Return each line exactly as written. Begin with the first line of the entries and end with the line that has "mesh: 6 × 6 × 7".

■ Exercise data
================
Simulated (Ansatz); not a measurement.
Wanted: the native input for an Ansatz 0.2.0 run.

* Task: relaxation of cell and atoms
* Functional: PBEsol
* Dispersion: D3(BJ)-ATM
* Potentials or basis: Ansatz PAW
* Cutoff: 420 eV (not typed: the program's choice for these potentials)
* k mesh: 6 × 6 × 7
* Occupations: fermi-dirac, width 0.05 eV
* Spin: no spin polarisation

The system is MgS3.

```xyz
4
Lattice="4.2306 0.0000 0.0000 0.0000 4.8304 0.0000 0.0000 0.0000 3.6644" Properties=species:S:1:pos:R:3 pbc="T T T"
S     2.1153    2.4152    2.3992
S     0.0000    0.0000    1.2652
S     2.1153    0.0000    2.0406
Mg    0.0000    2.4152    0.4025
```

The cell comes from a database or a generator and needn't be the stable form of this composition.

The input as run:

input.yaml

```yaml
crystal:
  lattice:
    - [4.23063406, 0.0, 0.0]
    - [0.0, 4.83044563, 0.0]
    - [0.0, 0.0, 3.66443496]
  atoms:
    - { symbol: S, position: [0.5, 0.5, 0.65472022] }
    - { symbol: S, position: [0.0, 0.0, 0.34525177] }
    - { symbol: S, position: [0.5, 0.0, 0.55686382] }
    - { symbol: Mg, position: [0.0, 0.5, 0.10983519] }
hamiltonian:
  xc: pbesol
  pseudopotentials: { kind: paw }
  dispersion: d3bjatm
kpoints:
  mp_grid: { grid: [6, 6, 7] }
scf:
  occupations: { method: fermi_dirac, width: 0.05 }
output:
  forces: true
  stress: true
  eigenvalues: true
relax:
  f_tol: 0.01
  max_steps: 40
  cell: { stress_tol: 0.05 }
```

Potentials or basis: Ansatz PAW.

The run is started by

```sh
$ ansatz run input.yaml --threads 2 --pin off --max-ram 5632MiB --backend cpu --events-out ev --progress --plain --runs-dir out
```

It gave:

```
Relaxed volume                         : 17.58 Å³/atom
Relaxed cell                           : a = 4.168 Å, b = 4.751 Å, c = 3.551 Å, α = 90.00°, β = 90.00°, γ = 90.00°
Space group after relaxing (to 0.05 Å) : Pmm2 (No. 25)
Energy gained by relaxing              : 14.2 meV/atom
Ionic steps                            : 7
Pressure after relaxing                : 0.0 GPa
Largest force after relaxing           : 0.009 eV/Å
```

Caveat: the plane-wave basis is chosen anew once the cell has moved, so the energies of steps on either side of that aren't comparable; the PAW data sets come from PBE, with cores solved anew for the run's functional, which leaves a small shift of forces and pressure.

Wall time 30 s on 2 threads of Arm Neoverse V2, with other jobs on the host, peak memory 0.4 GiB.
================

■ Task answer
Simulated (Ansatz); not a measurement.
Wanted: the native input for an Ansatz 0.2.0 run.

* Task: relaxation of cell and atoms
* Functional: PBEsol
* Dispersion: D3(BJ)-ATM
* Potentials or basis: Ansatz PAW
* Cutoff: 420 eV (not typed: the program's choice for these potentials)
* k mesh: 6 × 6 × 7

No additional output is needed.